Brief.
Give back all the entries below. Omit none of them.

╭──
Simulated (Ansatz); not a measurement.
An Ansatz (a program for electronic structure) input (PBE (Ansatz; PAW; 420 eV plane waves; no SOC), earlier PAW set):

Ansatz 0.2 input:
╰──

Result.
Simulated (Ansatz); not a measurement.
An Ansatz (a program for electronic structure) input (PBE (Ansatz; PAW; 420 eV plane waves; no SOC), earlier PAW set):

Ansatz 0.2 input:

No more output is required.